....................

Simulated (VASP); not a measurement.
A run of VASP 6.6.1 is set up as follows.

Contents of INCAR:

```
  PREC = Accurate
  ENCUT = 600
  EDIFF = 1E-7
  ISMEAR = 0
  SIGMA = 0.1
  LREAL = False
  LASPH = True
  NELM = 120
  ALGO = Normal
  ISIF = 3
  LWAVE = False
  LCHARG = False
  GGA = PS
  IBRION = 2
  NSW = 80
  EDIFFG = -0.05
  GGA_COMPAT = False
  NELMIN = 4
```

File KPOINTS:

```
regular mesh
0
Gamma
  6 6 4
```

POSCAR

....................

▸ **WORK ORDER**
Would you please repeat all the entries exactly as written?

▸ **RESULT**
Simulated (VASP); not a measurement.
A run of VASP 6.6.1 is set up as follows.

Contents of INCAR:

```
  PREC = Accurate
  ENCUT = 600
  EDIFF = 1E-7
  ISMEAR = 0
  SIGMA = 0.1
  LREAL = False
  LASPH = True
  NELM = 120
  ALGO = Normal
  ISIF = 3
  LWAVE = False
  LCHARG = False
  GGA = PS
  IBRION = 2
  NSW = 80
  EDIFFG = -0.05
  GGA_COMPAT = False
  NELMIN = 4
```

File KPOINTS:

```
regular mesh
0
Gamma
  6 6 4
```

POSCAR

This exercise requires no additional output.